Work request: Output only the lines from the start of the entries through the line holding "## rock-salt NbC". Each line must match the original exactly.

Entries shown:
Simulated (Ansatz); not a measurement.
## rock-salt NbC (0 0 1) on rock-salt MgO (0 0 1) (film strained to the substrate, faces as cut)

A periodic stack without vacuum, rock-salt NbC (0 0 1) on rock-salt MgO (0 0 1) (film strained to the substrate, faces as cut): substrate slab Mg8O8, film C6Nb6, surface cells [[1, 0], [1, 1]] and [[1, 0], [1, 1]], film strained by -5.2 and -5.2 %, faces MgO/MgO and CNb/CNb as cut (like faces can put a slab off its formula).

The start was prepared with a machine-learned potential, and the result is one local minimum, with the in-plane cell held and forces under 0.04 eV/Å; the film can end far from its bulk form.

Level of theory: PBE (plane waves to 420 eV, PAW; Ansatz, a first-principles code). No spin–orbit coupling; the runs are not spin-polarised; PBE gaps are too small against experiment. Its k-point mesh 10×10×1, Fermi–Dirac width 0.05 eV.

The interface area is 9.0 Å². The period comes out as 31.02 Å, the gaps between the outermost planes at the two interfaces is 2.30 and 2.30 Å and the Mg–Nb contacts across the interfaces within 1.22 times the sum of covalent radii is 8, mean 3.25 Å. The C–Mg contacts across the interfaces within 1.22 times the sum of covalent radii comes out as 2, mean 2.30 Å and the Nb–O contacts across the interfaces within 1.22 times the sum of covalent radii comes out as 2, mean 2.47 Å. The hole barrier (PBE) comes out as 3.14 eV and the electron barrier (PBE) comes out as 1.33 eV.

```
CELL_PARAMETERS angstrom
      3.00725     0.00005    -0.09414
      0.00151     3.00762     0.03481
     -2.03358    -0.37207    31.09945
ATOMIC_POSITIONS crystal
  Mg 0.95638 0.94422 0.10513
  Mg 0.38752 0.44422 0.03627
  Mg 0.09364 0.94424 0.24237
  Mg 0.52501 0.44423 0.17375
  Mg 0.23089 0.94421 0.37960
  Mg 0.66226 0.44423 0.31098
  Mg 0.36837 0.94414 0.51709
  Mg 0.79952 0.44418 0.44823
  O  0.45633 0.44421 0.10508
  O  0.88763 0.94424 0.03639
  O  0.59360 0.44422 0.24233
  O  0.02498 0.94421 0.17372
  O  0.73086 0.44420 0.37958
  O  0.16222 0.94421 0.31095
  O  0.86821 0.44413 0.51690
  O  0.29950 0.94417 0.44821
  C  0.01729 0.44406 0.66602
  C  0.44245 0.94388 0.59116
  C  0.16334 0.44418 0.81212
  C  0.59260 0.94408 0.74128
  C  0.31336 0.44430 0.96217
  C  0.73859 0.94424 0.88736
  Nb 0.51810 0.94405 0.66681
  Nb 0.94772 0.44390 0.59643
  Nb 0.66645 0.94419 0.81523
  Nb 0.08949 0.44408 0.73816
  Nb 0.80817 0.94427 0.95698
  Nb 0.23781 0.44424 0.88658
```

Worked solution:
Simulated (Ansatz); not a measurement.
## rock-salt NbC (0 0 1) on rock-salt MgO (0 0 1) (film strained to the substrate, faces as cut)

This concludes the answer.